REQUIRED ACTION — Beginning with the first line below, please repeat the material exactly, ending with the line that includes "Bond lengths: Al1–C2".

STORED DATA —
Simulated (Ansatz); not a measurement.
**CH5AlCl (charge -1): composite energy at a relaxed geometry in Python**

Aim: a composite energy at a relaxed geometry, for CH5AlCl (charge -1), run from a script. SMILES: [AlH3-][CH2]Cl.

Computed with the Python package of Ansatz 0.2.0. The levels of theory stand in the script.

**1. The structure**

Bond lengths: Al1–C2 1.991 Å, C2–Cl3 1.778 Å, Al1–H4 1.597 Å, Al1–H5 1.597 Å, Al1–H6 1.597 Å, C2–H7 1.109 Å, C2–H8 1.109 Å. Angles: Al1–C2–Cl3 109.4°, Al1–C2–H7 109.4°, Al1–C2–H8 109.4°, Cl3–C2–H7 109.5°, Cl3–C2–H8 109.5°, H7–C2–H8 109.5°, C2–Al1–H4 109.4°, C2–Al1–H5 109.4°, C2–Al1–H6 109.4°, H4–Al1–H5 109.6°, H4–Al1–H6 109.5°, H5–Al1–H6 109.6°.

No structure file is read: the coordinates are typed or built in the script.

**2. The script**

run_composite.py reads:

TASK ANSWER —
Simulated (Ansatz); not a measurement.
**CH5AlCl (charge -1): composite energy at a relaxed geometry in Python**

Aim: a composite energy at a relaxed geometry, for CH5AlCl (charge -1), run from a script. SMILES: [AlH3-][CH2]Cl.

Computed with the Python package of Ansatz 0.2.0. The levels of theory stand in the script.

**1. The structure**

Bond lengths: Al1–C2 1.991 Å, C2–Cl3 1.778 Å, Al1–H4 1.597 Å, Al1–H5 1.597 Å, Al1–H6 1.597 Å, C2–H7 1.109 Å, C2–H8 1.109 Å. Angles: Al1–C2–Cl3 109.4°, Al1–C2–H7 109.4°, Al1–C2–H8 109.4°, Cl3–C2–H7 109.5°, Cl3–C2–H8 109.5°, H7–C2–H8 109.5°, C2–Al1–H4 109.4°, C2–Al1–H5 109.4°, C2–Al1–H6 109.4°, H4–Al1–H5 109.6°, H4–Al1–H6 109.5°, H5–Al1–H6 109.6°.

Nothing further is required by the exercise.